WORK INSTRUCTION → Return a word-for-word copy of the complete listing below.

MATERIAL PROVIDED →
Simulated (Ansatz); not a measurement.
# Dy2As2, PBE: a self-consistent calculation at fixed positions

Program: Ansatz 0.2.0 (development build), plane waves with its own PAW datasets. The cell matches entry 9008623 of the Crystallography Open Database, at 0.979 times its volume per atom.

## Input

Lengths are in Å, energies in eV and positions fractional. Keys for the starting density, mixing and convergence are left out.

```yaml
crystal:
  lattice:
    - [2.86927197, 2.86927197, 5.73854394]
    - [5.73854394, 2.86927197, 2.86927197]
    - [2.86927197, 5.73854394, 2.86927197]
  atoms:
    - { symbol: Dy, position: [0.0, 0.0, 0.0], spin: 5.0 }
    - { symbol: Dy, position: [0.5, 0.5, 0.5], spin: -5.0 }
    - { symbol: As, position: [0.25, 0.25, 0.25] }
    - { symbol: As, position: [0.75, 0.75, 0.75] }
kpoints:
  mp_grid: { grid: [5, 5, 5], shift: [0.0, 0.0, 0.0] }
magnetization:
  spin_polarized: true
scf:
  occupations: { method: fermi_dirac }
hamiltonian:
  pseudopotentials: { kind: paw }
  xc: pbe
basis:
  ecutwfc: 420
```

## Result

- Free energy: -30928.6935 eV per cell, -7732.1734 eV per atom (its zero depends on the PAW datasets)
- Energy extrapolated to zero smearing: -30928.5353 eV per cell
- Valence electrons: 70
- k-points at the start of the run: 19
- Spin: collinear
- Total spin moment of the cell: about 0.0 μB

SOLUTION →
Simulated (Ansatz); not a measurement.
# Dy2As2, PBE: a self-consistent calculation at fixed positions

Program: Ansatz 0.2.0 (development build), plane waves with its own PAW datasets. The cell matches entry 9008623 of the Crystallography Open Database, at 0.979 times its volume per atom.

## Input

Lengths are in Å, energies in eV and positions fractional. Keys for the starting density, mixing and convergence are left out.

```yaml
crystal:
  lattice:
    - [2.86927197, 2.86927197, 5.73854394]
    - [5.73854394, 2.86927197, 2.86927197]
    - [2.86927197, 5.73854394, 2.86927197]
  atoms:
    - { symbol: Dy, position: [0.0, 0.0, 0.0], spin: 5.0 }
    - { symbol: Dy, position: [0.5, 0.5, 0.5], spin: -5.0 }
    - { symbol: As, position: [0.25, 0.25, 0.25] }
    - { symbol: As, position: [0.75, 0.75, 0.75] }
kpoints:
  mp_grid: { grid: [5, 5, 5], shift: [0.0, 0.0, 0.0] }
magnetization:
  spin_polarized: true
scf:
  occupations: { method: fermi_dirac }
hamiltonian:
  pseudopotentials: { kind: paw }
  xc: pbe
basis:
  ecutwfc: 420
```

## Result

- Free energy: -30928.6935 eV per cell, -7732.1734 eV per atom (its zero depends on the PAW datasets)
- Energy extrapolated to zero smearing: -30928.5353 eV per cell
- Valence electrons: 70
- k-points at the start of the run: 19
- Spin: collinear
- Total spin moment of the cell: about 0.0 μB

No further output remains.